REQUIRED ACTION:
Starting with the first line, transcribe the material exactly through to the last.

(Beginning of SUPPLIED INFORMATION)

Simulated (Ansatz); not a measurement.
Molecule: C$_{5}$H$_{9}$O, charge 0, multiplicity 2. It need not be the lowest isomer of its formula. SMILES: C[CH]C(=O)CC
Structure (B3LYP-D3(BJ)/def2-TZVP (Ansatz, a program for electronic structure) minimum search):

(End of SUPPLIED INFORMATION)

RESPONSE AREA:
Simulated (Ansatz); not a measurement.
Molecule: C$_{5}$H$_{9}$O, charge 0, multiplicity 2. It need not be the lowest isomer of its formula. SMILES: C[CH]C(=O)CC
Structure (B3LYP-D3(BJ)/def2-TZVP (Ansatz, a program for electronic structure) minimum search):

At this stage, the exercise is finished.